== == ==
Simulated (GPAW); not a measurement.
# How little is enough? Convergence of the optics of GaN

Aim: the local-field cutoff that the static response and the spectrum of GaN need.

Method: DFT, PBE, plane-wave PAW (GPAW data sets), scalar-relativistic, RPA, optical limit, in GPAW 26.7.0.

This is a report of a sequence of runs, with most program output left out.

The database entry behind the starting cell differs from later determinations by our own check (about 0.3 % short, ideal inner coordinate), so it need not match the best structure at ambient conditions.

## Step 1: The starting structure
== == ==

● WORK ITEM
Repeat the listing above in full.

● ANSWER AREA
Simulated (GPAW); not a measurement.
# How little is enough? Convergence of the optics of GaN

Aim: the local-field cutoff that the static response and the spectrum of GaN need.

Method: DFT, PBE, plane-wave PAW (GPAW data sets), scalar-relativistic, RPA, optical limit, in GPAW 26.7.0.

This is a report of a sequence of runs, with most program output left out.

The database entry behind the starting cell differs from later determinations by our own check (about 0.3 % short, ideal inner coordinate), so it need not match the best structure at ambient conditions.

## Step 1: The starting structure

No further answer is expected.